**EXERCISE:** The entries below should be written out again exactly as they stand.

**** DATA UNDER STUDY ****
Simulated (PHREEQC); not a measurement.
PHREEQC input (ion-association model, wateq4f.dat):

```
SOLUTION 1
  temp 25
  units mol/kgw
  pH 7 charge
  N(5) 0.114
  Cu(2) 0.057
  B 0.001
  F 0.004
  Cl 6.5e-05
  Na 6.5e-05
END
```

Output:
****

**ANSWER SPACE:**
Simulated (PHREEQC); not a measurement.
PHREEQC input (ion-association model, wateq4f.dat):

```
SOLUTION 1
  temp 25
  units mol/kgw
  pH 7 charge
  N(5) 0.114
  Cu(2) 0.057
  B 0.001
  F 0.004
  Cl 6.5e-05
  Na 6.5e-05
END
```

Output:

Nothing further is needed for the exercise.